[[ RECORDS PROVIDED, beginning ]]

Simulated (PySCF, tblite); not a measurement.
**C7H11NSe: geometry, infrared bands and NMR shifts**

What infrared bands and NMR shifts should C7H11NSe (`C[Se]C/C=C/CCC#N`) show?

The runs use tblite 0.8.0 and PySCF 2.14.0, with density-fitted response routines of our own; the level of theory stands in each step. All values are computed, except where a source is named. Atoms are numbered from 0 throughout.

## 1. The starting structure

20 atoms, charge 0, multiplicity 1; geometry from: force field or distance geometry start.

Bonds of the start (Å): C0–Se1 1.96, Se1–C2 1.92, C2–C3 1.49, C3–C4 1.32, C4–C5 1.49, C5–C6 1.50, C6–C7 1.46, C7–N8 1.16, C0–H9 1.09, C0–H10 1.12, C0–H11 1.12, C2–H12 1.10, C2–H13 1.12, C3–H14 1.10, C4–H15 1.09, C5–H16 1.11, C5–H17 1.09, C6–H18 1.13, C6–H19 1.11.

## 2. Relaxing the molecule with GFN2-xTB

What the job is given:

[[ RECORDS PROVIDED, end ]]

■ EXERCISE:
Show the data once more, exactly as it was written.

■ ANSWER BOX:
Simulated (PySCF, tblite); not a measurement.
**C7H11NSe: geometry, infrared bands and NMR shifts**

What infrared bands and NMR shifts should C7H11NSe (`C[Se]C/C=C/CCC#N`) show?

The runs use tblite 0.8.0 and PySCF 2.14.0, with density-fitted response routines of our own; the level of theory stands in each step. All values are computed, except where a source is named. Atoms are numbered from 0 throughout.

## 1. The starting structure

20 atoms, charge 0, multiplicity 1; geometry from: force field or distance geometry start.

Bonds of the start (Å): C0–Se1 1.96, Se1–C2 1.92, C2–C3 1.49, C3–C4 1.32, C4–C5 1.49, C5–C6 1.50, C6–C7 1.46, C7–N8 1.16, C0–H9 1.09, C0–H10 1.12, C0–H11 1.12, C2–H12 1.10, C2–H13 1.12, C3–H14 1.10, C4–H15 1.09, C5–H16 1.11, C5–H17 1.09, C6–H18 1.13, C6–H19 1.11.

## 2. Relaxing the molecule with GFN2-xTB

What the job is given:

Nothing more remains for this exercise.